-- Entries supplied follows --
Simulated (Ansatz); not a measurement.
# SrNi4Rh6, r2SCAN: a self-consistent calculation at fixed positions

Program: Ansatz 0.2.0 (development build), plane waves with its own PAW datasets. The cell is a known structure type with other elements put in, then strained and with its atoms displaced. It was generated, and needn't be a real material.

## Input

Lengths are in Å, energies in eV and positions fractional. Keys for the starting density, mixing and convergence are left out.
-- Entries supplied concluded --

Work instruction
Repeat the listing above word for word, with no line missing.

Answer space
Simulated (Ansatz); not a measurement.
# SrNi4Rh6, r2SCAN: a self-consistent calculation at fixed positions

Program: Ansatz 0.2.0 (development build), plane waves with its own PAW datasets. The cell is a known structure type with other elements put in, then strained and with its atoms displaced. It was generated, and needn't be a real material.

## Input

Lengths are in Å, energies in eV and positions fractional. Keys for the starting density, mixing and convergence are left out.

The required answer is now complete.